▶ [Supplied information]
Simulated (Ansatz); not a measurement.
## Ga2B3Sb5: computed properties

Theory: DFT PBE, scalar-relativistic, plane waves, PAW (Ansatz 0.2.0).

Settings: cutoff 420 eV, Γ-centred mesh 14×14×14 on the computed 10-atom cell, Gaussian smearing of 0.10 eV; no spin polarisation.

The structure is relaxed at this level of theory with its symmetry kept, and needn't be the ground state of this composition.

▶ [Brief]
Put down each entry again, unchanged and complete.

▶ [Your solution]
Simulated (Ansatz); not a measurement.
## Ga2B3Sb5: computed properties

Theory: DFT PBE, scalar-relativistic, plane waves, PAW (Ansatz 0.2.0).

Settings: cutoff 420 eV, Γ-centred mesh 14×14×14 on the computed 10-atom cell, Gaussian smearing of 0.10 eV; no spin polarisation.

The structure is relaxed at this level of theory with its symmetry kept, and needn't be the ground state of this composition.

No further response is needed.